Go through the material below and copy each line exactly.

○ ○ ○ ○ ○ ○ ○

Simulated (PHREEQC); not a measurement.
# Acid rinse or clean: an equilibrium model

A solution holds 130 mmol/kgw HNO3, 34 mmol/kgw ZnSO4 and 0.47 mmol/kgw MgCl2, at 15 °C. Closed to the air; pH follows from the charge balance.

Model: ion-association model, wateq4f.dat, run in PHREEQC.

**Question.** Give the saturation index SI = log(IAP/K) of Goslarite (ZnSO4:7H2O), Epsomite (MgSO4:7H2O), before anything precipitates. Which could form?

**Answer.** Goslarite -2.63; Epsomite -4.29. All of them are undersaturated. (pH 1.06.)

○ ○ ○ ○ ○ ○ ○

*Task answer:*
Simulated (PHREEQC); not a measurement.
# Acid rinse or clean: an equilibrium model

A solution holds 130 mmol/kgw HNO3, 34 mmol/kgw ZnSO4 and 0.47 mmol/kgw MgCl2, at 15 °C. Closed to the air; pH follows from the charge balance.

Model: ion-association model, wateq4f.dat, run in PHREEQC.

**Question.** Give the saturation index SI = log(IAP/K) of Goslarite (ZnSO4:7H2O), Epsomite (MgSO4:7H2O), before anything precipitates. Which could form?

**Answer.** Goslarite -2.63; Epsomite -4.29. All of them are undersaturated. (pH 1.06.)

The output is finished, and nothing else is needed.